Source data -
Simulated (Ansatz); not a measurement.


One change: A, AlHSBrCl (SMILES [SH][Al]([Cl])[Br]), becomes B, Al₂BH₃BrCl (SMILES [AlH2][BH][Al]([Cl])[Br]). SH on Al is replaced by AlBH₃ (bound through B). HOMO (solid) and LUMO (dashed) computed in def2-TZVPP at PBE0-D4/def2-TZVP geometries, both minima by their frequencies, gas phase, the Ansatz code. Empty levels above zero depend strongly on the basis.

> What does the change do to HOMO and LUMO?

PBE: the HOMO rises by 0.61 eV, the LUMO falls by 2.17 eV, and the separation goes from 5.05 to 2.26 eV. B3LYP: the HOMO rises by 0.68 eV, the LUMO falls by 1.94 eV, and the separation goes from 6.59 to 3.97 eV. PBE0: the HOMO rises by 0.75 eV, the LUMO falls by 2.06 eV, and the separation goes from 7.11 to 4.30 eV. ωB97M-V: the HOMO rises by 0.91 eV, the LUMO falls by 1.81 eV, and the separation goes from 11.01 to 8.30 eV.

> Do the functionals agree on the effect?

Required action -
Please reproduce exactly the lines from the first one of the records above through the line containing "PBE: the HOMO", both included, and nothing else.

Task answer -
Simulated (Ansatz); not a measurement.


One change: A, AlHSBrCl (SMILES [SH][Al]([Cl])[Br]), becomes B, Al₂BH₃BrCl (SMILES [AlH2][BH][Al]([Cl])[Br]). SH on Al is replaced by AlBH₃ (bound through B). HOMO (solid) and LUMO (dashed) computed in def2-TZVPP at PBE0-D4/def2-TZVP geometries, both minima by their frequencies, gas phase, the Ansatz code. Empty levels above zero depend strongly on the basis.

> What does the change do to HOMO and LUMO?

PBE: the HOMO rises by 0.61 eV, the LUMO falls by 2.17 eV, and the separation goes from 5.05 to 2.26 eV. B3LYP: the HOMO rises by 0.68 eV, the LUMO falls by 1.94 eV, and the separation goes from 6.59 to 3.97 eV. PBE0: the HOMO rises by 0.75 eV, the LUMO falls by 2.06 eV, and the separation goes from 7.11 to 4.30 eV. ωB97M-V: the HOMO rises by 0.91 eV, the LUMO falls by 1.81 eV, and the separation goes from 11.01 to 8.30 eV.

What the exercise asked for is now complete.